DATASET EXTRACT: Begin

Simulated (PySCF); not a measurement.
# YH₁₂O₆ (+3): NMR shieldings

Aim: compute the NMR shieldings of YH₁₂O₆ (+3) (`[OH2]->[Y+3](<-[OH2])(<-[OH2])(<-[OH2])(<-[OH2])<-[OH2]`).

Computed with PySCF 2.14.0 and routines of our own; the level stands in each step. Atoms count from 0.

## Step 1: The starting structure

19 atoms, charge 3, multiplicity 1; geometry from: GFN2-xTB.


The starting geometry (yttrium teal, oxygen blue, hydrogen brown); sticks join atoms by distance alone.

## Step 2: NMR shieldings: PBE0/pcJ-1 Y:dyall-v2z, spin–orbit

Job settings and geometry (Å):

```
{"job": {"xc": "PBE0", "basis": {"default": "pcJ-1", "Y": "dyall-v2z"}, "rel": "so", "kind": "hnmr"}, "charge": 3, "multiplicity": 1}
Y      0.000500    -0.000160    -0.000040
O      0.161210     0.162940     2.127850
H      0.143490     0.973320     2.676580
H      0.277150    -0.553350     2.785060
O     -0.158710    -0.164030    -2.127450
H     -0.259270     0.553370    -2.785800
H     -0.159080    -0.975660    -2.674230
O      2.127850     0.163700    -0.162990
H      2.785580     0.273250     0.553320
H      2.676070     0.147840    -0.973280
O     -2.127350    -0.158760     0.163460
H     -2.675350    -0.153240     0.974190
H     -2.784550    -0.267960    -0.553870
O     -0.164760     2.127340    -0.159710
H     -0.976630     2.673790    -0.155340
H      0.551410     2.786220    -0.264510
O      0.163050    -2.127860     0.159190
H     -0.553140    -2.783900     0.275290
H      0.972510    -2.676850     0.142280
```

DATASET EXTRACT: End

◆ **EXERCISE**
Write the lines again exactly, from the first line of the material above to the line that includes "19 atoms, charge", both included. Leave out all the rest.

◆ **EXERCISE OUTPUT**
Simulated (PySCF); not a measurement.
# YH₁₂O₆ (+3): NMR shieldings

Aim: compute the NMR shieldings of YH₁₂O₆ (+3) (`[OH2]->[Y+3](<-[OH2])(<-[OH2])(<-[OH2])(<-[OH2])<-[OH2]`).

Computed with PySCF 2.14.0 and routines of our own; the level stands in each step. Atoms count from 0.

## Step 1: The starting structure

19 atoms, charge 3, multiplicity 1; geometry from: GFN2-xTB.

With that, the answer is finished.